Listed entries:
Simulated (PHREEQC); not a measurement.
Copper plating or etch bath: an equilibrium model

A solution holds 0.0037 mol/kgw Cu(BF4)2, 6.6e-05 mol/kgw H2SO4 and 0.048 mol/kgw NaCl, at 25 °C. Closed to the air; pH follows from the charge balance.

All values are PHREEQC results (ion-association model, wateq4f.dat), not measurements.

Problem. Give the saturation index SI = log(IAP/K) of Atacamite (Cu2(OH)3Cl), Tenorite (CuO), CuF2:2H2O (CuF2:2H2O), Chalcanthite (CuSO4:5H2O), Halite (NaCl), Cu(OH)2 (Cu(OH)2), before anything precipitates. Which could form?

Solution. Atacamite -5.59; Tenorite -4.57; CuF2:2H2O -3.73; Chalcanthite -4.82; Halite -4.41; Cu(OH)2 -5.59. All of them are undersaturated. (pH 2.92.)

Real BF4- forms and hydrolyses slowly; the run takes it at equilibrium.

Assignment:
Write out, from the lines above, only those from the line with "Copper plating or" to the line with "Solution. Atacamite -5.59;", exactly as given, including the first and the last.

Answer section:
Copper plating or etch bath: an equilibrium model

A solution holds 0.0037 mol/kgw Cu(BF4)2, 6.6e-05 mol/kgw H2SO4 and 0.048 mol/kgw NaCl, at 25 °C. Closed to the air; pH follows from the charge balance.

All values are PHREEQC results (ion-association model, wateq4f.dat), not measurements.

Problem. Give the saturation index SI = log(IAP/K) of Atacamite (Cu2(OH)3Cl), Tenorite (CuO), CuF2:2H2O (CuF2:2H2O), Chalcanthite (CuSO4:5H2O), Halite (NaCl), Cu(OH)2 (Cu(OH)2), before anything precipitates. Which could form?

Solution. Atacamite -5.59; Tenorite -4.57; CuF2:2H2O -3.73; Chalcanthite -4.82; Halite -4.41; Cu(OH)2 -5.59. All of them are undersaturated. (pH 2.92.)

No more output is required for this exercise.